* _EXERCISE_
Set the whole listing down again exactly as written.

* _ENTRIES SUPPLIED_
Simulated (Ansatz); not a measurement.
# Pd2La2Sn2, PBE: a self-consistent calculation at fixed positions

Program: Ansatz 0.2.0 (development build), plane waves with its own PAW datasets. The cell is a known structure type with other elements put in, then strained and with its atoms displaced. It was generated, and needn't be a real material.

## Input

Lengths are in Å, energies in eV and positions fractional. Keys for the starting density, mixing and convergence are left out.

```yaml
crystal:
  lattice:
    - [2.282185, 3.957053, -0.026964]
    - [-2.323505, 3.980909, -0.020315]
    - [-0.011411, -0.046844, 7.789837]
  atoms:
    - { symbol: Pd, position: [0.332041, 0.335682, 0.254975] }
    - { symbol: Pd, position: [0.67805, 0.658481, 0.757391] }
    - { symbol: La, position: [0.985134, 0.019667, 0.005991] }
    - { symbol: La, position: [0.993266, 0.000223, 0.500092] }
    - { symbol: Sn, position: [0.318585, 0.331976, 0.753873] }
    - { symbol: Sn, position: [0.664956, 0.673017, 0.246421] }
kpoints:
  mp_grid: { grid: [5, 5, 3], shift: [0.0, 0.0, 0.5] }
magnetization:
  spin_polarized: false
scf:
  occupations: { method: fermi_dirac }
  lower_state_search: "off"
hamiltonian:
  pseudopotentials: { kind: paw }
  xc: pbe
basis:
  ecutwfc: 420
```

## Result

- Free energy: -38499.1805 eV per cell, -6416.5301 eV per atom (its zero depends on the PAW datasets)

* _WORKED SOLUTION_
Simulated (Ansatz); not a measurement.
# Pd2La2Sn2, PBE: a self-consistent calculation at fixed positions

Program: Ansatz 0.2.0 (development build), plane waves with its own PAW datasets. The cell is a known structure type with other elements put in, then strained and with its atoms displaced. It was generated, and needn't be a real material.

## Input

Lengths are in Å, energies in eV and positions fractional. Keys for the starting density, mixing and convergence are left out.

```yaml
crystal:
  lattice:
    - [2.282185, 3.957053, -0.026964]
    - [-2.323505, 3.980909, -0.020315]
    - [-0.011411, -0.046844, 7.789837]
  atoms:
    - { symbol: Pd, position: [0.332041, 0.335682, 0.254975] }
    - { symbol: Pd, position: [0.67805, 0.658481, 0.757391] }
    - { symbol: La, position: [0.985134, 0.019667, 0.005991] }
    - { symbol: La, position: [0.993266, 0.000223, 0.500092] }
    - { symbol: Sn, position: [0.318585, 0.331976, 0.753873] }
    - { symbol: Sn, position: [0.664956, 0.673017, 0.246421] }
kpoints:
  mp_grid: { grid: [5, 5, 3], shift: [0.0, 0.0, 0.5] }
magnetization:
  spin_polarized: false
scf:
  occupations: { method: fermi_dirac }
  lower_state_search: "off"
hamiltonian:
  pseudopotentials: { kind: paw }
  xc: pbe
basis:
  ecutwfc: 420
```

## Result

- Free energy: -38499.1805 eV per cell, -6416.5301 eV per atom (its zero depends on the PAW datasets)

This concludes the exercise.